··· Data supplied ···
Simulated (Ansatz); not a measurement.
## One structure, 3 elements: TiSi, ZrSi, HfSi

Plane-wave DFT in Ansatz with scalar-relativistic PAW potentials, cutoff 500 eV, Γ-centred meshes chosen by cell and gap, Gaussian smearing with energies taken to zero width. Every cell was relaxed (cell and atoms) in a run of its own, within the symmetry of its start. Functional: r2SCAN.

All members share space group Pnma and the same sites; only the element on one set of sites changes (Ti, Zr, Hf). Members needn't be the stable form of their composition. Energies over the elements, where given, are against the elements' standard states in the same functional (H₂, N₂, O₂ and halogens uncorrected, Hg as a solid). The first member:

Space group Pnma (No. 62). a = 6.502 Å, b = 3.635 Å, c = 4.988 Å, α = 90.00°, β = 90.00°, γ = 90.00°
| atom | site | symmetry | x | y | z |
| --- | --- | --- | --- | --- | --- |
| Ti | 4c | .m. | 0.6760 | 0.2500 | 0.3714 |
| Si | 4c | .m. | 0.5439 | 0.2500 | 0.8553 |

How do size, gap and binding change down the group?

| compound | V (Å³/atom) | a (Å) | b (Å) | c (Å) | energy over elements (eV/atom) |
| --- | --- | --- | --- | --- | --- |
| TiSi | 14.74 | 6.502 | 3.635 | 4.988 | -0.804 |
···

[Work task] Of the entries above, transcribe exactly those lines that fall between the line containing "## One structure, 3" and the line containing "0.2500 | 0.3714 |", together with those two lines.

[Answer area]
## One structure, 3 elements: TiSi, ZrSi, HfSi

Plane-wave DFT in Ansatz with scalar-relativistic PAW potentials, cutoff 500 eV, Γ-centred meshes chosen by cell and gap, Gaussian smearing with energies taken to zero width. Every cell was relaxed (cell and atoms) in a run of its own, within the symmetry of its start. Functional: r2SCAN.

All members share space group Pnma and the same sites; only the element on one set of sites changes (Ti, Zr, Hf). Members needn't be the stable form of their composition. Energies over the elements, where given, are against the elements' standard states in the same functional (H₂, N₂, O₂ and halogens uncorrected, Hg as a solid). The first member:

Space group Pnma (No. 62). a = 6.502 Å, b = 3.635 Å, c = 4.988 Å, α = 90.00°, β = 90.00°, γ = 90.00°
| atom | site | symmetry | x | y | z |
| --- | --- | --- | --- | --- | --- |
| Ti | 4c | .m. | 0.6760 | 0.2500 | 0.3714 |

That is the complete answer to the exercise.